___ PROVIDED RECORDS ___

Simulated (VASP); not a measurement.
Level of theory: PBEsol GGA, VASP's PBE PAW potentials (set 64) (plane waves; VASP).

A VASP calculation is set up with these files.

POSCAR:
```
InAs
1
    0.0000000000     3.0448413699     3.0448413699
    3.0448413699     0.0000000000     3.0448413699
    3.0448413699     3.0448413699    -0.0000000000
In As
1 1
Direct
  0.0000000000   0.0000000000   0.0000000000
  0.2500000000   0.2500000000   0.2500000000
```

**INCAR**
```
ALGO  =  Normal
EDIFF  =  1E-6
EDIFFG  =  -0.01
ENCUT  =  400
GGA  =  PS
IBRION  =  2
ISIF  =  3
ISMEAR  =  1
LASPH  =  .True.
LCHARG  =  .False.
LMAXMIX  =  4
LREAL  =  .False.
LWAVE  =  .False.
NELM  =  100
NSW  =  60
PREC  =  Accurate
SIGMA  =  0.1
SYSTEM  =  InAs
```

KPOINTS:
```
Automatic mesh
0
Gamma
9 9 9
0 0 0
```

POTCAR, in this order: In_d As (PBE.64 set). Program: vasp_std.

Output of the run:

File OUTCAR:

___

» **TASK ITEM**
Please write the full listing out again, exactly.

» **ANSWER SECTION**
Simulated (VASP); not a measurement.
Level of theory: PBEsol GGA, VASP's PBE PAW potentials (set 64) (plane waves; VASP).

A VASP calculation is set up with these files.

POSCAR:
```
InAs
1
    0.0000000000     3.0448413699     3.0448413699
    3.0448413699     0.0000000000     3.0448413699
    3.0448413699     3.0448413699    -0.0000000000
In As
1 1
Direct
  0.0000000000   0.0000000000   0.0000000000
  0.2500000000   0.2500000000   0.2500000000
```

**INCAR**
```
ALGO  =  Normal
EDIFF  =  1E-6
EDIFFG  =  -0.01
ENCUT  =  400
GGA  =  PS
IBRION  =  2
ISIF  =  3
ISMEAR  =  1
LASPH  =  .True.
LCHARG  =  .False.
LMAXMIX  =  4
LREAL  =  .False.
LWAVE  =  .False.
NELM  =  100
NSW  =  60
PREC  =  Accurate
SIGMA  =  0.1
SYSTEM  =  InAs
```

KPOINTS:
```
Automatic mesh
0
Gamma
9 9 9
0 0 0
```

POTCAR, in this order: In_d As (PBE.64 set). Program: vasp_std.

Output of the run:

File OUTCAR:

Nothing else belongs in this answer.